*** Listed records
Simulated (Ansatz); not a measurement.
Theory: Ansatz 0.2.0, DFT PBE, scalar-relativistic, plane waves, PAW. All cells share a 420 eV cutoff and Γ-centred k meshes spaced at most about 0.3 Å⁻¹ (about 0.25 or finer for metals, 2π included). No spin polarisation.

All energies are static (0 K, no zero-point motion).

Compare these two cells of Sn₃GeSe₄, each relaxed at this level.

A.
******

Assignment: Each record is to be retyped exactly as written.

Written response:
Simulated (Ansatz); not a measurement.
Theory: Ansatz 0.2.0, DFT PBE, scalar-relativistic, plane waves, PAW. All cells share a 420 eV cutoff and Γ-centred k meshes spaced at most about 0.3 Å⁻¹ (about 0.25 or finer for metals, 2π included). No spin polarisation.

All energies are static (0 K, no zero-point motion).

Compare these two cells of Sn₃GeSe₄, each relaxed at this level.

A.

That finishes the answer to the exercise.